### Assignment
Below are some records; output exactly the lines from the line with "Aim: the single point of ScHO2 with PBEsol." to the line with "### 1 The cell of the first run", both ends kept, and nothing more.

**** Information given ****

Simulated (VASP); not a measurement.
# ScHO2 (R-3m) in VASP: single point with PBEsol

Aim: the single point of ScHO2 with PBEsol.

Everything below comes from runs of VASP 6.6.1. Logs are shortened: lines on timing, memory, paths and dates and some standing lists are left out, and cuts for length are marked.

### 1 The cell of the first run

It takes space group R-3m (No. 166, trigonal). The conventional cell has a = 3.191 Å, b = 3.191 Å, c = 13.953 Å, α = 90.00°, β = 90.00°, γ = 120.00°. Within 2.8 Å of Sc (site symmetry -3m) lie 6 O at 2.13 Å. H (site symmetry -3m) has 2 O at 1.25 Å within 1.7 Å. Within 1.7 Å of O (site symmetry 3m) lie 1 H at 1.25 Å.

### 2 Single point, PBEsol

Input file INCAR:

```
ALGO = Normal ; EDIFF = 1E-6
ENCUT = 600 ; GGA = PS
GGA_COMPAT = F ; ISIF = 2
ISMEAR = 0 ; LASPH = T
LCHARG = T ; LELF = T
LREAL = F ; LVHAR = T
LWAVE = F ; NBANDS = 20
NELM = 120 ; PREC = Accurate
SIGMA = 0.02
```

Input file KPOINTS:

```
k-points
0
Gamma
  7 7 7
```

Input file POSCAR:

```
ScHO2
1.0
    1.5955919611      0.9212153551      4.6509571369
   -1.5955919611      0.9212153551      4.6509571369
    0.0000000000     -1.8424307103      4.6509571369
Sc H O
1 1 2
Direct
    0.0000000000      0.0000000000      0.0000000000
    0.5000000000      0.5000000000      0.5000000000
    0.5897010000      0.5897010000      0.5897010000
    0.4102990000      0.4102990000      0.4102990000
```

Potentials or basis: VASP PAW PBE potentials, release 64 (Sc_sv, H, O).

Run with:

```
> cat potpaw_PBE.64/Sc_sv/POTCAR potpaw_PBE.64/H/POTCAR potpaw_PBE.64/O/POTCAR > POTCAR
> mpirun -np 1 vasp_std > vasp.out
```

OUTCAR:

****

### Reply
Aim: the single point of ScHO2 with PBEsol.

Everything below comes from runs of VASP 6.6.1. Logs are shortened: lines on timing, memory, paths and dates and some standing lists are left out, and cuts for length are marked.

### 1 The cell of the first run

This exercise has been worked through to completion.